- **Recorded information**
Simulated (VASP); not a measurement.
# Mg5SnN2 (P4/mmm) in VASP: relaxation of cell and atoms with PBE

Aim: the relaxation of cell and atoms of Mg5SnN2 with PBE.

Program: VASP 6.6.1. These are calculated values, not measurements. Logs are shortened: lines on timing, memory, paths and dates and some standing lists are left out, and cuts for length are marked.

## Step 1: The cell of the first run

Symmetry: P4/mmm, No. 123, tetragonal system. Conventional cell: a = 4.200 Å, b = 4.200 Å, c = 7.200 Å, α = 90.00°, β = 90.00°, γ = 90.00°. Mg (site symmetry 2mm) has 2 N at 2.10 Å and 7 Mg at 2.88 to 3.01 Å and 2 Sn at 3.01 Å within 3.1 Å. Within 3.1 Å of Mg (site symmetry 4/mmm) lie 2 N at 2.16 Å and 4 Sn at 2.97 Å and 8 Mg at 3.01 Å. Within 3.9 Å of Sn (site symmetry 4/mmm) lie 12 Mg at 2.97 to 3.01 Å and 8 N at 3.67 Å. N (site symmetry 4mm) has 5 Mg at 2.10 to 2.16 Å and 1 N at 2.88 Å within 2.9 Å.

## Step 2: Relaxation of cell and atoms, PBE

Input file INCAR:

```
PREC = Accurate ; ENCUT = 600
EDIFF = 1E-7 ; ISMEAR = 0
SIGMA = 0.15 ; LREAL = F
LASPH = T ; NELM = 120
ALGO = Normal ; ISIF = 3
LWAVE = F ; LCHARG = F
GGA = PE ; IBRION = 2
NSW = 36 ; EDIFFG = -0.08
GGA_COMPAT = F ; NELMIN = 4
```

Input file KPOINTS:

- **Requirement**
Copy out the range of lines above starting at the line with "Program: VASP 6.6.1." and ending at the line with "## Step 1: The cell of the first run", exactly and including both.

- **Answer section**
Program: VASP 6.6.1. These are calculated values, not measurements. Logs are shortened: lines on timing, memory, paths and dates and some standing lists are left out, and cuts for length are marked.

## Step 1: The cell of the first run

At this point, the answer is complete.